-- Opening Marker --

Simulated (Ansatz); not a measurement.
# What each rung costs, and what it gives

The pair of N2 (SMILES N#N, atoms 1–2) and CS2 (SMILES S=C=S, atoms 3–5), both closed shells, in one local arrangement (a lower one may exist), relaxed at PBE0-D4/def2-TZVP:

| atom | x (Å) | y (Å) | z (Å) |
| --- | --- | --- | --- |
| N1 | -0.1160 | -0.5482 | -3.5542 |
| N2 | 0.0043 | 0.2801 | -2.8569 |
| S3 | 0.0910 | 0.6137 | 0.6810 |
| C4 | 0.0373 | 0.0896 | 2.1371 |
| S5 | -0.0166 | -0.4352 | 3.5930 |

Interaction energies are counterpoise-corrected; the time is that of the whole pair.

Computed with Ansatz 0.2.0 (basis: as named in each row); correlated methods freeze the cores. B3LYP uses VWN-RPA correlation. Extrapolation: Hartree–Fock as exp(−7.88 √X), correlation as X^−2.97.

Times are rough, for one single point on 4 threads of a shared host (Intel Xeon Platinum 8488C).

-- Closing Marker --

» Work item
Output the records again in full. Keep every character as written.

» Task answer
Simulated (Ansatz); not a measurement.
# What each rung costs, and what it gives

The pair of N2 (SMILES N#N, atoms 1–2) and CS2 (SMILES S=C=S, atoms 3–5), both closed shells, in one local arrangement (a lower one may exist), relaxed at PBE0-D4/def2-TZVP:

| atom | x (Å) | y (Å) | z (Å) |
| --- | --- | --- | --- |
| N1 | -0.1160 | -0.5482 | -3.5542 |
| N2 | 0.0043 | 0.2801 | -2.8569 |
| S3 | 0.0910 | 0.6137 | 0.6810 |
| C4 | 0.0373 | 0.0896 | 2.1371 |
| S5 | -0.0166 | -0.4352 | 3.5930 |

Interaction energies are counterpoise-corrected; the time is that of the whole pair.

Computed with Ansatz 0.2.0 (basis: as named in each row); correlated methods freeze the cores. B3LYP uses VWN-RPA correlation. Extrapolation: Hartree–Fock as exp(−7.88 √X), correlation as X^−2.97.

Times are rough, for one single point on 4 threads of a shared host (Intel Xeon Platinum 8488C).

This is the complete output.